DATA SHOWN:
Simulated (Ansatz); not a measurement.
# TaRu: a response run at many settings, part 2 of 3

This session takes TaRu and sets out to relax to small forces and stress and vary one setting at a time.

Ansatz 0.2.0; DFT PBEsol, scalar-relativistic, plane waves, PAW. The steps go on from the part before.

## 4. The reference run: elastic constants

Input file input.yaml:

ACTION ITEM: Transcribe each record exactly as it is written above.

TASK SOLUTION:
Simulated (Ansatz); not a measurement.
# TaRu: a response run at many settings, part 2 of 3

This session takes TaRu and sets out to relax to small forces and stress and vary one setting at a time.

Ansatz 0.2.0; DFT PBEsol, scalar-relativistic, plane waves, PAW. The steps go on from the part before.

## 4. The reference run: elastic constants

Input file input.yaml:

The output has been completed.